* [Recorded information]
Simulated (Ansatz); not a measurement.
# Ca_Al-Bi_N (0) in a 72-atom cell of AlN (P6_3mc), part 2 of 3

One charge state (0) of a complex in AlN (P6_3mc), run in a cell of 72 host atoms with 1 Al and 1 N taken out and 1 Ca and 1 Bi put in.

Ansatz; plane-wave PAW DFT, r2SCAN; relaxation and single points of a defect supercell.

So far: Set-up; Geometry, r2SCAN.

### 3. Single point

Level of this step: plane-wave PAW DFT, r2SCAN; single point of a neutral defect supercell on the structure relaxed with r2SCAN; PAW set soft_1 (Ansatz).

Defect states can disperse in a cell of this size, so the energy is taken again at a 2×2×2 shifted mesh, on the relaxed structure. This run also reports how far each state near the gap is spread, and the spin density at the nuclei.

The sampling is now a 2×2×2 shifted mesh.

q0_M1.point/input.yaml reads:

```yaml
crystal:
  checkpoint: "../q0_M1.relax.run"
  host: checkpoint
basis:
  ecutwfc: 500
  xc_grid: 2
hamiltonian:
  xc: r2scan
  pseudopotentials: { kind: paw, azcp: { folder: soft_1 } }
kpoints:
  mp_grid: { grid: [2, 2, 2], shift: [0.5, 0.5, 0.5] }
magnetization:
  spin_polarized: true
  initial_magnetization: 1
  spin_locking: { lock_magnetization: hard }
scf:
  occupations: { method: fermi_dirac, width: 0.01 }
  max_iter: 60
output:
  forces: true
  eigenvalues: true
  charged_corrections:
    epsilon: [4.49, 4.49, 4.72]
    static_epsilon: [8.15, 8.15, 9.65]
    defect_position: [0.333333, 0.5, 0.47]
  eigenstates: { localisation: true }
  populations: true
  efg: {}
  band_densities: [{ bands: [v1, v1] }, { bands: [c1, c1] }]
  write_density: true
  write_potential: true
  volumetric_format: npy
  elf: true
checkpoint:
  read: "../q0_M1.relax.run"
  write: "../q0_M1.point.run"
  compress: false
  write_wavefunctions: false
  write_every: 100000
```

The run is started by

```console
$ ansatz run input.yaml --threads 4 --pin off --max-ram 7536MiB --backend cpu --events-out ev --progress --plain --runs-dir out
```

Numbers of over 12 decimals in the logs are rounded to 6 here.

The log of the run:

* [Task item] Print the lines above from the one with "One charge state" through the one with "### 3. Single point", both included, exactly as written and nothing more.

* [Exercise response]
One charge state (0) of a complex in AlN (P6_3mc), run in a cell of 72 host atoms with 1 Al and 1 N taken out and 1 Ca and 1 Bi put in.

Ansatz; plane-wave PAW DFT, r2SCAN; relaxation and single points of a defect supercell.

So far: Set-up; Geometry, r2SCAN.

### 3. Single point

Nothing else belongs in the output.